Segment Start: Data section

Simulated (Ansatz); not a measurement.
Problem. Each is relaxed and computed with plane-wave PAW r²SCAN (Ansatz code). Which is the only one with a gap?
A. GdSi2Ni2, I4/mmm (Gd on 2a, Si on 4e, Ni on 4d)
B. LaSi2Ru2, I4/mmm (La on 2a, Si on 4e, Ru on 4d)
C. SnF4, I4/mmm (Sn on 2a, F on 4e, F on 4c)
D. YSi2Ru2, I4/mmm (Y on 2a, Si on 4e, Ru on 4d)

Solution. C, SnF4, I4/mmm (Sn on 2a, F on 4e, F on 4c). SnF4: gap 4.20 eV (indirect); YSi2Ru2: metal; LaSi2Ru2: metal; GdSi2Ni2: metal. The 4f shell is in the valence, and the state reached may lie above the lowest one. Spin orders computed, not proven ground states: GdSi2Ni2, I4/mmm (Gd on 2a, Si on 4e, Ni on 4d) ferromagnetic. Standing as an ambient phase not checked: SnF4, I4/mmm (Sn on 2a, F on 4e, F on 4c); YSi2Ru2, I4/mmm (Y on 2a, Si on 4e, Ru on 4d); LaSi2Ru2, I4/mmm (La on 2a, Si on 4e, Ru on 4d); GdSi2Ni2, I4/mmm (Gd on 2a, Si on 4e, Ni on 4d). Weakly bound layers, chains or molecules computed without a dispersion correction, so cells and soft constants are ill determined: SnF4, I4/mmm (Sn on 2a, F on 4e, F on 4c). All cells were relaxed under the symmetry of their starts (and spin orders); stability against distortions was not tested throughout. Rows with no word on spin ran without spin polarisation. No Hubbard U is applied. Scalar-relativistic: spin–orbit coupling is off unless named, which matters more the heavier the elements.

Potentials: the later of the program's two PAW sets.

Segment End: Data section

• [Work task]:
Your output should be the listing's lines, exact and complete, from its first line to the line that contains "D. YSi2Ru2, I4/mmm", inclusive.

• [Response area]:
Simulated (Ansatz); not a measurement.
Problem. Each is relaxed and computed with plane-wave PAW r²SCAN (Ansatz code). Which is the only one with a gap?
A. GdSi2Ni2, I4/mmm (Gd on 2a, Si on 4e, Ni on 4d)
B. LaSi2Ru2, I4/mmm (La on 2a, Si on 4e, Ru on 4d)
C. SnF4, I4/mmm (Sn on 2a, F on 4e, F on 4c)
D. YSi2Ru2, I4/mmm (Y on 2a, Si on 4e, Ru on 4d)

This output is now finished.